Segment Start: Data records
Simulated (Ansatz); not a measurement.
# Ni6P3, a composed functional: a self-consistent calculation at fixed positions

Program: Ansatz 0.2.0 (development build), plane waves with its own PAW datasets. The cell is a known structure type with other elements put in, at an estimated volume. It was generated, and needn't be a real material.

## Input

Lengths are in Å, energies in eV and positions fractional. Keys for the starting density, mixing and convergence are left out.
Segment End: Data records

### Brief
Take the entries above and copy them out exactly.

### Your solution
Simulated (Ansatz); not a measurement.
# Ni6P3, a composed functional: a self-consistent calculation at fixed positions

Program: Ansatz 0.2.0 (development build), plane waves with its own PAW datasets. The cell is a known structure type with other elements put in, at an estimated volume. It was generated, and needn't be a real material.

## Input

Lengths are in Å, energies in eV and positions fractional. Keys for the starting density, mixing and convergence are left out.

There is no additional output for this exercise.